In the listing below, find the line with "Level of theory: PBE" and the line with "The input files". Repeat those two lines and all lines between them exactly.

▶ **Data for analysis**:
^^^^^^^^

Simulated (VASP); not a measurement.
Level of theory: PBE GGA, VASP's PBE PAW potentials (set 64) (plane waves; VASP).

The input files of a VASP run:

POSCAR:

^^^^^^^^

▶ **Response box**:
Level of theory: PBE GGA, VASP's PBE PAW potentials (set 64) (plane waves; VASP).

The input files of a VASP run:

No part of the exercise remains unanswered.